» **WORK INSTRUCTION**
Could you print every record below exactly as it appears?

======== DATA EXCERPTS ========

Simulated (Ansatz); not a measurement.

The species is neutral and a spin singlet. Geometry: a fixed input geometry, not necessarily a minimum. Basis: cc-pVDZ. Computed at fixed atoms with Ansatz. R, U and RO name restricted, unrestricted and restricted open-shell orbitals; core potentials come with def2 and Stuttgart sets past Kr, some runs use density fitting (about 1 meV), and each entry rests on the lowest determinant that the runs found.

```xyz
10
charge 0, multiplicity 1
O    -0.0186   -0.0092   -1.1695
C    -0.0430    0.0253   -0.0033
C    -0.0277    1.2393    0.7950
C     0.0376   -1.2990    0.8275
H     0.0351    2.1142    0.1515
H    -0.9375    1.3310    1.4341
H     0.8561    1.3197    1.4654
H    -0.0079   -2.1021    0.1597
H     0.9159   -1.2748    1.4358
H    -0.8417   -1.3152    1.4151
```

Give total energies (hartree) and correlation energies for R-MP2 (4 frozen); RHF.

========

» **YOUR SOLUTION**
Simulated (Ansatz); not a measurement.

The species is neutral and a spin singlet. Geometry: a fixed input geometry, not necessarily a minimum. Basis: cc-pVDZ. Computed at fixed atoms with Ansatz. R, U and RO name restricted, unrestricted and restricted open-shell orbitals; core potentials come with def2 and Stuttgart sets past Kr, some runs use density fitting (about 1 meV), and each entry rests on the lowest determinant that the runs found.

```xyz
10
charge 0, multiplicity 1
O    -0.0186   -0.0092   -1.1695
C    -0.0430    0.0253   -0.0033
C    -0.0277    1.2393    0.7950
C     0.0376   -1.2990    0.8275
H     0.0351    2.1142    0.1515
H    -0.9375    1.3310    1.4341
H     0.8561    1.3197    1.4654
H    -0.0079   -2.1021    0.1597
H     0.9159   -1.2748    1.4358
H    -0.8417   -1.3152    1.4151
```

Give total energies (hartree) and correlation energies for R-MP2 (4 frozen); RHF.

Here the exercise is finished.